* * * * *

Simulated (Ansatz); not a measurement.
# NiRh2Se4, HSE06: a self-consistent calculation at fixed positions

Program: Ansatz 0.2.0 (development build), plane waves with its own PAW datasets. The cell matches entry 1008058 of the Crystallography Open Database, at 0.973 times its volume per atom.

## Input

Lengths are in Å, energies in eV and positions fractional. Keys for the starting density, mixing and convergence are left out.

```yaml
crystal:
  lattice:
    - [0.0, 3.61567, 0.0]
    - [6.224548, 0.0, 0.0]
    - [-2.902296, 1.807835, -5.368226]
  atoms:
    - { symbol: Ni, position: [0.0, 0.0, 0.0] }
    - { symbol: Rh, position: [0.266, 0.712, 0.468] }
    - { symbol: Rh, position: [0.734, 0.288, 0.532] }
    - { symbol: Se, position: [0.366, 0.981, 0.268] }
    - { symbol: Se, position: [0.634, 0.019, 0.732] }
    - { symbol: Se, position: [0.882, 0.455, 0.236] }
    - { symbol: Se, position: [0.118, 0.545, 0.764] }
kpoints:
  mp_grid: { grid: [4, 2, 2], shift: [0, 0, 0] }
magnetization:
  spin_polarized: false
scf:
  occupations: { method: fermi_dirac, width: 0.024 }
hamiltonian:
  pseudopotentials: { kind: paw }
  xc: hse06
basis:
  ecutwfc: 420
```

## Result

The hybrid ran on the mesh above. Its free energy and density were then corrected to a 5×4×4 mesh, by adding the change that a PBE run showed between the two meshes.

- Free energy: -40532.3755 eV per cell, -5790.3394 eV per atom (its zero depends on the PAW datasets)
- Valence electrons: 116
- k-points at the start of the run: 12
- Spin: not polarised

* * * * *

Retype the whole listing above. Please keep it exact.

■ Exercise solution ■
Simulated (Ansatz); not a measurement.
# NiRh2Se4, HSE06: a self-consistent calculation at fixed positions

Program: Ansatz 0.2.0 (development build), plane waves with its own PAW datasets. The cell matches entry 1008058 of the Crystallography Open Database, at 0.973 times its volume per atom.

## Input

Lengths are in Å, energies in eV and positions fractional. Keys for the starting density, mixing and convergence are left out.

```yaml
crystal:
  lattice:
    - [0.0, 3.61567, 0.0]
    - [6.224548, 0.0, 0.0]
    - [-2.902296, 1.807835, -5.368226]
  atoms:
    - { symbol: Ni, position: [0.0, 0.0, 0.0] }
    - { symbol: Rh, position: [0.266, 0.712, 0.468] }
    - { symbol: Rh, position: [0.734, 0.288, 0.532] }
    - { symbol: Se, position: [0.366, 0.981, 0.268] }
    - { symbol: Se, position: [0.634, 0.019, 0.732] }
    - { symbol: Se, position: [0.882, 0.455, 0.236] }
    - { symbol: Se, position: [0.118, 0.545, 0.764] }
kpoints:
  mp_grid: { grid: [4, 2, 2], shift: [0, 0, 0] }
magnetization:
  spin_polarized: false
scf:
  occupations: { method: fermi_dirac, width: 0.024 }
hamiltonian:
  pseudopotentials: { kind: paw }
  xc: hse06
basis:
  ecutwfc: 420
```

## Result

The hybrid ran on the mesh above. Its free energy and density were then corrected to a 5×4×4 mesh, by adding the change that a PBE run showed between the two meshes.

- Free energy: -40532.3755 eV per cell, -5790.3394 eV per atom (its zero depends on the PAW datasets)
- Valence electrons: 116
- k-points at the start of the run: 12
- Spin: not polarised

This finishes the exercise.